_Task item_: Please give back, word for word, only the lines starting at the one containing "I) | 92 | 0 | 8 |" and ending at the one containing "The strongest peak" within the material below.

- - -

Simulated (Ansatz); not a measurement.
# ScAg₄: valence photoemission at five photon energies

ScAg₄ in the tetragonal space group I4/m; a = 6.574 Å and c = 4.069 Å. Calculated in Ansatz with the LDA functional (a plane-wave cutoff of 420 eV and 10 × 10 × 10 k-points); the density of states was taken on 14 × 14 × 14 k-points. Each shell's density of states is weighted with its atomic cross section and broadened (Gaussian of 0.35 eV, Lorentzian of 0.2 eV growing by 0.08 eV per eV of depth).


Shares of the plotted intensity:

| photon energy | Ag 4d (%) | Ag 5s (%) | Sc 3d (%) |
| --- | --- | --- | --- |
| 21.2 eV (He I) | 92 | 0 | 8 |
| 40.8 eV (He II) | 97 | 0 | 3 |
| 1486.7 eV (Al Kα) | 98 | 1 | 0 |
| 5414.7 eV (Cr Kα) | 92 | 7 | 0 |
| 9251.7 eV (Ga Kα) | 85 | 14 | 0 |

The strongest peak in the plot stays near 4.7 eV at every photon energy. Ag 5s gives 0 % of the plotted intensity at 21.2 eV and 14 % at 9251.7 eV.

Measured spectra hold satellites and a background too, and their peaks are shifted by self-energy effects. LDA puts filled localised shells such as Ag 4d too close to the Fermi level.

- - -

_Answer box_:
| 21.2 eV (He I) | 92 | 0 | 8 |
| 40.8 eV (He II) | 97 | 0 | 3 |
| 1486.7 eV (Al Kα) | 98 | 1 | 0 |
| 5414.7 eV (Cr Kα) | 92 | 7 | 0 |
| 9251.7 eV (Ga Kα) | 85 | 14 | 0 |

The strongest peak in the plot stays near 4.7 eV at every photon energy. Ag 5s gives 0 % of the plotted intensity at 21.2 eV and 14 % at 9251.7 eV.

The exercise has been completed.